══ Extracted data ══

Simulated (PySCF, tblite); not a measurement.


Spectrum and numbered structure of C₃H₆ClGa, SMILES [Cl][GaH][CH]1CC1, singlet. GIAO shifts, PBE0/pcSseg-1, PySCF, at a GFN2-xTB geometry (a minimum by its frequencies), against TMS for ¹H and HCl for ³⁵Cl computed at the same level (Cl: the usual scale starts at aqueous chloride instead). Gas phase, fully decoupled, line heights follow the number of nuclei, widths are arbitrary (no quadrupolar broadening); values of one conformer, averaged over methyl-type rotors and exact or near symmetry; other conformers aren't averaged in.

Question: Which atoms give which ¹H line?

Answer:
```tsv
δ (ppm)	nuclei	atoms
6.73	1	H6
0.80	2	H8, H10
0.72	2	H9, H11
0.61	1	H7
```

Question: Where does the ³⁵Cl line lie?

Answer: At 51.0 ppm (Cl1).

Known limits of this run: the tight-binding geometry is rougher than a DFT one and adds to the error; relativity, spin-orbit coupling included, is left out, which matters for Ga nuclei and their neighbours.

═══

Activity: Take from the material above the lines running from the one with "Question: Which atoms give which ¹H line?" through the one with "Answer: At 51.0 ppm (Cl1).", and repeat them exactly, with nothing else.

Reply:
Question: Which atoms give which ¹H line?

Answer:
```tsv
δ (ppm)	nuclei	atoms
6.73	1	H6
0.80	2	H8, H10
0.72	2	H9, H11
0.61	1	H7
```

Question: Where does the ³⁵Cl line lie?

Answer: At 51.0 ppm (Cl1).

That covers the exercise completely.